## WORK INSTRUCTION
Below are records; please set down exactly the lines from the first through the one containing "Ni₃Si in the".

::: GIVEN INFORMATION :::
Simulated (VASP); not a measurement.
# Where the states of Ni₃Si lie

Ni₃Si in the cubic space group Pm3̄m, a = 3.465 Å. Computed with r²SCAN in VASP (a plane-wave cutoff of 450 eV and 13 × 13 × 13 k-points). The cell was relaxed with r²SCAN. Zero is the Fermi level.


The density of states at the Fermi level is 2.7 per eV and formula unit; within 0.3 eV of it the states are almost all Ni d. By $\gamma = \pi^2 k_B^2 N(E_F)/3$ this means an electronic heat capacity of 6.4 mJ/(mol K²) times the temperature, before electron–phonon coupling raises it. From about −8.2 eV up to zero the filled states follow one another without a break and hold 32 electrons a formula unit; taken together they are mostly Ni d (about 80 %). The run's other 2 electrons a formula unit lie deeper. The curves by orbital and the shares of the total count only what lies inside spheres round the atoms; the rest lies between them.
:::

## WRITTEN REPLY
Simulated (VASP); not a measurement.
# Where the states of Ni₃Si lie

Ni₃Si in the cubic space group Pm3̄m, a = 3.465 Å. Computed with r²SCAN in VASP (a plane-wave cutoff of 450 eV and 13 × 13 × 13 k-points). The cell was relaxed with r²SCAN. Zero is the Fermi level.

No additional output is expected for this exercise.